:: THE DATA ::
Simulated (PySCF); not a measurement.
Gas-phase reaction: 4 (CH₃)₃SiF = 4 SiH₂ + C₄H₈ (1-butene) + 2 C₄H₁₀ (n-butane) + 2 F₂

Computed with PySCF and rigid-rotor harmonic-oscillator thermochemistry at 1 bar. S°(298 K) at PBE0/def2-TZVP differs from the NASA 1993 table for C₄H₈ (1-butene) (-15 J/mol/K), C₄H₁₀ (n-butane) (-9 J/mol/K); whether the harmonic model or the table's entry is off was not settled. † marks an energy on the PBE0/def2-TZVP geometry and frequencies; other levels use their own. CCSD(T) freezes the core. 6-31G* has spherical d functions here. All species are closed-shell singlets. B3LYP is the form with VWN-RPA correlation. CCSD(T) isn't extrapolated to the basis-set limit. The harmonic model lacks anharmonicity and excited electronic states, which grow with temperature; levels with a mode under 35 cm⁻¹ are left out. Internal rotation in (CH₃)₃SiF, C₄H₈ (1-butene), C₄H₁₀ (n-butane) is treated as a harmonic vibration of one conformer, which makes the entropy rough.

:: ACTIVITY ::
All of the data above should be set down word for word.

:: ANSWER SPACE ::
Simulated (PySCF); not a measurement.
Gas-phase reaction: 4 (CH₃)₃SiF = 4 SiH₂ + C₄H₈ (1-butene) + 2 C₄H₁₀ (n-butane) + 2 F₂

Computed with PySCF and rigid-rotor harmonic-oscillator thermochemistry at 1 bar. S°(298 K) at PBE0/def2-TZVP differs from the NASA 1993 table for C₄H₈ (1-butene) (-15 J/mol/K), C₄H₁₀ (n-butane) (-9 J/mol/K); whether the harmonic model or the table's entry is off was not settled. † marks an energy on the PBE0/def2-TZVP geometry and frequencies; other levels use their own. CCSD(T) freezes the core. 6-31G* has spherical d functions here. All species are closed-shell singlets. B3LYP is the form with VWN-RPA correlation. CCSD(T) isn't extrapolated to the basis-set limit. The harmonic model lacks anharmonicity and excited electronic states, which grow with temperature; levels with a mode under 35 cm⁻¹ are left out. Internal rotation in (CH₃)₃SiF, C₄H₈ (1-butene), C₄H₁₀ (n-butane) is treated as a harmonic vibration of one conformer, which makes the entropy rough.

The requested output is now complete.